#### EXTRACTED DATA

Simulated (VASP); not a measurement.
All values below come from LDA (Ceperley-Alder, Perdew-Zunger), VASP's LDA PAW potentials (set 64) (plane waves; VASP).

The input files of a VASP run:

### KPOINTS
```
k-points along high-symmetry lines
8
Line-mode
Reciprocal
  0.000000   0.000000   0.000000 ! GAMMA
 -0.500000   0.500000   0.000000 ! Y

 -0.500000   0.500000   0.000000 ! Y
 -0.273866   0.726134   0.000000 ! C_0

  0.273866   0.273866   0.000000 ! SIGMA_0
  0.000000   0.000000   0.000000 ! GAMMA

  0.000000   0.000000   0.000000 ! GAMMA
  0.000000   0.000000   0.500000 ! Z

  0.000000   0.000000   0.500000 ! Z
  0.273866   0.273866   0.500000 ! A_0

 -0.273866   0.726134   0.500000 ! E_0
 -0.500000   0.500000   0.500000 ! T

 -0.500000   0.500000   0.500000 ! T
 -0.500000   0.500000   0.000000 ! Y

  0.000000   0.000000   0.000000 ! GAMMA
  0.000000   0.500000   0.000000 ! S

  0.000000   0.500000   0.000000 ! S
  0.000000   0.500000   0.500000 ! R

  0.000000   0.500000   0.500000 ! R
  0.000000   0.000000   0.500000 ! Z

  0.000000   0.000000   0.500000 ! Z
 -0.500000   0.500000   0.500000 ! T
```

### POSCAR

########

### EXERCISE
Line by line, retype the records with no changes.

### RESPONSE BOX
Simulated (VASP); not a measurement.
All values below come from LDA (Ceperley-Alder, Perdew-Zunger), VASP's LDA PAW potentials (set 64) (plane waves; VASP).

The input files of a VASP run:

### KPOINTS
```
k-points along high-symmetry lines
8
Line-mode
Reciprocal
  0.000000   0.000000   0.000000 ! GAMMA
 -0.500000   0.500000   0.000000 ! Y

 -0.500000   0.500000   0.000000 ! Y
 -0.273866   0.726134   0.000000 ! C_0

  0.273866   0.273866   0.000000 ! SIGMA_0
  0.000000   0.000000   0.000000 ! GAMMA

  0.000000   0.000000   0.000000 ! GAMMA
  0.000000   0.000000   0.500000 ! Z

  0.000000   0.000000   0.500000 ! Z
  0.273866   0.273866   0.500000 ! A_0

 -0.273866   0.726134   0.500000 ! E_0
 -0.500000   0.500000   0.500000 ! T

 -0.500000   0.500000   0.500000 ! T
 -0.500000   0.500000   0.000000 ! Y

  0.000000   0.000000   0.000000 ! GAMMA
  0.000000   0.500000   0.000000 ! S

  0.000000   0.500000   0.000000 ! S
  0.000000   0.500000   0.500000 ! R

  0.000000   0.500000   0.500000 ! R
  0.000000   0.000000   0.500000 ! Z

  0.000000   0.000000   0.500000 ! Z
 -0.500000   0.500000   0.500000 ! T
```

### POSCAR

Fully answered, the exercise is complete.